**Action item:** Could you copy the whole listing below exactly as written?

**Excerpted data:**
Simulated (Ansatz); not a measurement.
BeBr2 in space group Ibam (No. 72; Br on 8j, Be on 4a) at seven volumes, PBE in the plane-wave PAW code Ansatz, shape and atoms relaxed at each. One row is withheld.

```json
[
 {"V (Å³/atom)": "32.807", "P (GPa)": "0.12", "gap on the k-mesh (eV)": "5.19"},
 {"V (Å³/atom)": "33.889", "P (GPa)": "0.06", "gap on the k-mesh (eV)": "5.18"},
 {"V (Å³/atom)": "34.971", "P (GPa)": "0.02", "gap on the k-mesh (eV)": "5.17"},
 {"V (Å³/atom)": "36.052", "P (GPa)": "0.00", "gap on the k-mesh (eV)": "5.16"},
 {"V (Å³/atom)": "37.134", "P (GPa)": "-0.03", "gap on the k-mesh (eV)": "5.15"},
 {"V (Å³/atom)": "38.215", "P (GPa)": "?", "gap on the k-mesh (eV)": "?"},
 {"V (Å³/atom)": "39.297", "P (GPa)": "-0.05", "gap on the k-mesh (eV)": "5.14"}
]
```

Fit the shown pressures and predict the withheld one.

**Solution:**
Simulated (Ansatz); not a measurement.
BeBr2 in space group Ibam (No. 72; Br on 8j, Be on 4a) at seven volumes, PBE in the plane-wave PAW code Ansatz, shape and atoms relaxed at each. One row is withheld.

```json
[
 {"V (Å³/atom)": "32.807", "P (GPa)": "0.12", "gap on the k-mesh (eV)": "5.19"},
 {"V (Å³/atom)": "33.889", "P (GPa)": "0.06", "gap on the k-mesh (eV)": "5.18"},
 {"V (Å³/atom)": "34.971", "P (GPa)": "0.02", "gap on the k-mesh (eV)": "5.17"},
 {"V (Å³/atom)": "36.052", "P (GPa)": "0.00", "gap on the k-mesh (eV)": "5.16"},
 {"V (Å³/atom)": "37.134", "P (GPa)": "-0.03", "gap on the k-mesh (eV)": "5.15"},
 {"V (Å³/atom)": "38.215", "P (GPa)": "?", "gap on the k-mesh (eV)": "?"},
 {"V (Å³/atom)": "39.297", "P (GPa)": "-0.05", "gap on the k-mesh (eV)": "5.14"}
]
```

Fit the shown pressures and predict the withheld one.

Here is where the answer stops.